[DATA EXTRACT]
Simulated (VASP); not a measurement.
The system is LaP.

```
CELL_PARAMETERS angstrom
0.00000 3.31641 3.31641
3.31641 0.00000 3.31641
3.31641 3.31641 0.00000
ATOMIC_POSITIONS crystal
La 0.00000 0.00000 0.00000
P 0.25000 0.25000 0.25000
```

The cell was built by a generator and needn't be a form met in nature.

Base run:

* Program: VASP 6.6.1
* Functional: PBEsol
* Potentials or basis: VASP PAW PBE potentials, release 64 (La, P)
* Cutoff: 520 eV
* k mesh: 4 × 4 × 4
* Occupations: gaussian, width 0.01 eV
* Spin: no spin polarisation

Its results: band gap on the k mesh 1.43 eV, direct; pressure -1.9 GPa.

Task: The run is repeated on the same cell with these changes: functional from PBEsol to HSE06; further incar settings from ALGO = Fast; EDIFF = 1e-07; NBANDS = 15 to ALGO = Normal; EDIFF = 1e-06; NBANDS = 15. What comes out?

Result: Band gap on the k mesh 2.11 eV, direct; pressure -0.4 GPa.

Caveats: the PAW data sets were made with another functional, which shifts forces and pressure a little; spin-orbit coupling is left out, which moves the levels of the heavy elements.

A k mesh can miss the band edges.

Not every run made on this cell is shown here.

[TASK ITEM] Transcribe the records above from the line holding "Result: Band gap" down to the line holding "A k mesh can miss the band edges.", inclusive, without adding anything.

[WRITTEN SOLUTION]
Result: Band gap on the k mesh 2.11 eV, direct; pressure -0.4 GPa.

Caveats: the PAW data sets were made with another functional, which shifts forces and pressure a little; spin-orbit coupling is left out, which moves the levels of the heavy elements.

A k mesh can miss the band edges.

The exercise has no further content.